> _MATERIAL PROVIDED_
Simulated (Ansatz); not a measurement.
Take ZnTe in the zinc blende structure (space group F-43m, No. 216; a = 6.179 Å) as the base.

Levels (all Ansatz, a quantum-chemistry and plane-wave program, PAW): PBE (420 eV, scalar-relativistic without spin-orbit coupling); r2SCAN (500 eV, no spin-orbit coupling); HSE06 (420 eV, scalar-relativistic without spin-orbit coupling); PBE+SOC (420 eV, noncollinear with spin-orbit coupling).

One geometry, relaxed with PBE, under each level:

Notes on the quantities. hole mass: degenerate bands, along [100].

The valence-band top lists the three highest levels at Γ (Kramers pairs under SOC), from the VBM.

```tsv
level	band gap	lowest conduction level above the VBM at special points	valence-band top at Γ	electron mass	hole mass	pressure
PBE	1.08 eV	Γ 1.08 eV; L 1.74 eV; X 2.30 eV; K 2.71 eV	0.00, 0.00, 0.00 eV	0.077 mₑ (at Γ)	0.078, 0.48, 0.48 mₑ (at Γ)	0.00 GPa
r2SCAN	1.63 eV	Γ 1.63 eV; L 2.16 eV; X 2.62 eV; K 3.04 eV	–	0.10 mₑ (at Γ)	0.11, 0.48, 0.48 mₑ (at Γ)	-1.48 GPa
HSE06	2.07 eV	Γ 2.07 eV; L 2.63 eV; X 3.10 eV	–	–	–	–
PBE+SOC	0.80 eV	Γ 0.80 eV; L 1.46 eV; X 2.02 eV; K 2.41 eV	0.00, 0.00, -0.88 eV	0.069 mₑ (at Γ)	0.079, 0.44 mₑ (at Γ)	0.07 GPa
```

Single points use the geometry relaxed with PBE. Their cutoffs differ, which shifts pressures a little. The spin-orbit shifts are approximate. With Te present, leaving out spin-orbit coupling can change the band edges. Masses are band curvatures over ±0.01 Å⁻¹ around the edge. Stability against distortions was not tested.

> _EXERCISE_
Exactly as they appear, retype the lines from the start of the records through the line containing "Take ZnTe in".

> _EXERCISE RESPONSE_
Simulated (Ansatz); not a measurement.
Take ZnTe in the zinc blende structure (space group F-43m, No. 216; a = 6.179 Å) as the base.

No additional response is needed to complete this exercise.